**Record set**
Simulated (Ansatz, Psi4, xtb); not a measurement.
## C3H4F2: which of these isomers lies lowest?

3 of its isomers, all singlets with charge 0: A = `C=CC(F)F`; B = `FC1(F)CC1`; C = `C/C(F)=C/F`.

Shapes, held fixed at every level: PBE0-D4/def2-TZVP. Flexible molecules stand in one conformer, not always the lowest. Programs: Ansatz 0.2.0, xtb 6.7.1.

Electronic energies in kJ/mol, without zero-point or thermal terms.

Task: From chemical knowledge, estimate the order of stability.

**Task item**
Copy all of the entries above exactly as shown.

**Written answer**
Simulated (Ansatz, Psi4, xtb); not a measurement.
## C3H4F2: which of these isomers lies lowest?

3 of its isomers, all singlets with charge 0: A = `C=CC(F)F`; B = `FC1(F)CC1`; C = `C/C(F)=C/F`.

Shapes, held fixed at every level: PBE0-D4/def2-TZVP. Flexible molecules stand in one conformer, not always the lowest. Programs: Ansatz 0.2.0, xtb 6.7.1.

Electronic energies in kJ/mol, without zero-point or thermal terms.

Task: From chemical knowledge, estimate the order of stability.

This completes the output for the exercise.